Exactly the lines from the first line of the listing through the line containing "row of run 2." should appear in the output, unchanged.

(Record excerpts begins)

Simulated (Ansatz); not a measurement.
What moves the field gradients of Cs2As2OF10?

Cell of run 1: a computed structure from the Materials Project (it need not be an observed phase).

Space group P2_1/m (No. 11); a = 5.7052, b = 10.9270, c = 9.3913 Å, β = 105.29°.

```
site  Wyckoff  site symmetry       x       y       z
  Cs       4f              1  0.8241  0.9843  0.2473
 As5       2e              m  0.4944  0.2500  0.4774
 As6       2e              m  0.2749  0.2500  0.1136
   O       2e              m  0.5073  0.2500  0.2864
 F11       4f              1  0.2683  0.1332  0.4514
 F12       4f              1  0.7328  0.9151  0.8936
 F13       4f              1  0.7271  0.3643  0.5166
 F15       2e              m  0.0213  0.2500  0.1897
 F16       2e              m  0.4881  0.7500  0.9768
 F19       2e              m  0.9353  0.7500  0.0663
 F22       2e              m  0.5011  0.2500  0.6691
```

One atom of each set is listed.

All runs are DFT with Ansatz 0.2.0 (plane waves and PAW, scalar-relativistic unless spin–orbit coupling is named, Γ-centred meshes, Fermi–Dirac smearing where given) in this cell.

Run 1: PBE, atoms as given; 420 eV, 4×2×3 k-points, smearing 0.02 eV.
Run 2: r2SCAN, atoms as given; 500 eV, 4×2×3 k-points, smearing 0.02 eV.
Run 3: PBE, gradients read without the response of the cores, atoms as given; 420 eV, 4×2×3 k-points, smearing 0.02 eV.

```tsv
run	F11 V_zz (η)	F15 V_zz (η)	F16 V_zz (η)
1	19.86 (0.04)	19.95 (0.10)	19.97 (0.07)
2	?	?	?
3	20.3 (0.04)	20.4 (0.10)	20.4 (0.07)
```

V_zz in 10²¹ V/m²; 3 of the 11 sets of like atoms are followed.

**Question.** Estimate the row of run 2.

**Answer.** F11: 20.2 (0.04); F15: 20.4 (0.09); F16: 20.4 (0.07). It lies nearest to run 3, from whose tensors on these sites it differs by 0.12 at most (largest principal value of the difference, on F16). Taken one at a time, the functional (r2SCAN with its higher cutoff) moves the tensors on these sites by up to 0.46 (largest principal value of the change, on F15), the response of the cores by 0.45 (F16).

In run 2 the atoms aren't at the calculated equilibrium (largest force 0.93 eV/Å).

(Record excerpts ends)

> **Exercise output**
Simulated (Ansatz); not a measurement.
What moves the field gradients of Cs2As2OF10?

Cell of run 1: a computed structure from the Materials Project (it need not be an observed phase).

Space group P2_1/m (No. 11); a = 5.7052, b = 10.9270, c = 9.3913 Å, β = 105.29°.

```
site  Wyckoff  site symmetry       x       y       z
  Cs       4f              1  0.8241  0.9843  0.2473
 As5       2e              m  0.4944  0.2500  0.4774
 As6       2e              m  0.2749  0.2500  0.1136
   O       2e              m  0.5073  0.2500  0.2864
 F11       4f              1  0.2683  0.1332  0.4514
 F12       4f              1  0.7328  0.9151  0.8936
 F13       4f              1  0.7271  0.3643  0.5166
 F15       2e              m  0.0213  0.2500  0.1897
 F16       2e              m  0.4881  0.7500  0.9768
 F19       2e              m  0.9353  0.7500  0.0663
 F22       2e              m  0.5011  0.2500  0.6691
```

One atom of each set is listed.

All runs are DFT with Ansatz 0.2.0 (plane waves and PAW, scalar-relativistic unless spin–orbit coupling is named, Γ-centred meshes, Fermi–Dirac smearing where given) in this cell.

Run 1: PBE, atoms as given; 420 eV, 4×2×3 k-points, smearing 0.02 eV.
Run 2: r2SCAN, atoms as given; 500 eV, 4×2×3 k-points, smearing 0.02 eV.
Run 3: PBE, gradients read without the response of the cores, atoms as given; 420 eV, 4×2×3 k-points, smearing 0.02 eV.

```tsv
run	F11 V_zz (η)	F15 V_zz (η)	F16 V_zz (η)
1	19.86 (0.04)	19.95 (0.10)	19.97 (0.07)
2	?	?	?
3	20.3 (0.04)	20.4 (0.10)	20.4 (0.07)
```

V_zz in 10²¹ V/m²; 3 of the 11 sets of like atoms are followed.

**Question.** Estimate the row of run 2.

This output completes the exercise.